====== PROVIDED INFORMATION ======

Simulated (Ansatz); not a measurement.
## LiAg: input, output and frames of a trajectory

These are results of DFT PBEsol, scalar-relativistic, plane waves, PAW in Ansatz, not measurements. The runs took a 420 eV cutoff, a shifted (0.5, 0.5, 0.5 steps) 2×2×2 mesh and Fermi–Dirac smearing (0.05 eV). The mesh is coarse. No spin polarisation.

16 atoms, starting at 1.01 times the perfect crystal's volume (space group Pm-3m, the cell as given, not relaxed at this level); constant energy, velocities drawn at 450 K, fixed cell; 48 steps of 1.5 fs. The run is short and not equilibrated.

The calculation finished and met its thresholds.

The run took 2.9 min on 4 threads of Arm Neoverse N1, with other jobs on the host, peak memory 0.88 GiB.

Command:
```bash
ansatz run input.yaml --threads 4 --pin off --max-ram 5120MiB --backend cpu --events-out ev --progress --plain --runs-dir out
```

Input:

======

» **WORK ITEM**:
The listing above is to be written out again word for word.

» **RESULT**:
Simulated (Ansatz); not a measurement.
## LiAg: input, output and frames of a trajectory

These are results of DFT PBEsol, scalar-relativistic, plane waves, PAW in Ansatz, not measurements. The runs took a 420 eV cutoff, a shifted (0.5, 0.5, 0.5 steps) 2×2×2 mesh and Fermi–Dirac smearing (0.05 eV). The mesh is coarse. No spin polarisation.

16 atoms, starting at 1.01 times the perfect crystal's volume (space group Pm-3m, the cell as given, not relaxed at this level); constant energy, velocities drawn at 450 K, fixed cell; 48 steps of 1.5 fs. The run is short and not equilibrated.

The calculation finished and met its thresholds.

The run took 2.9 min on 4 threads of Arm Neoverse N1, with other jobs on the host, peak memory 0.88 GiB.

Command:
```bash
ansatz run input.yaml --threads 4 --pin off --max-ram 5120MiB --backend cpu --events-out ev --progress --plain --runs-dir out
```

Input:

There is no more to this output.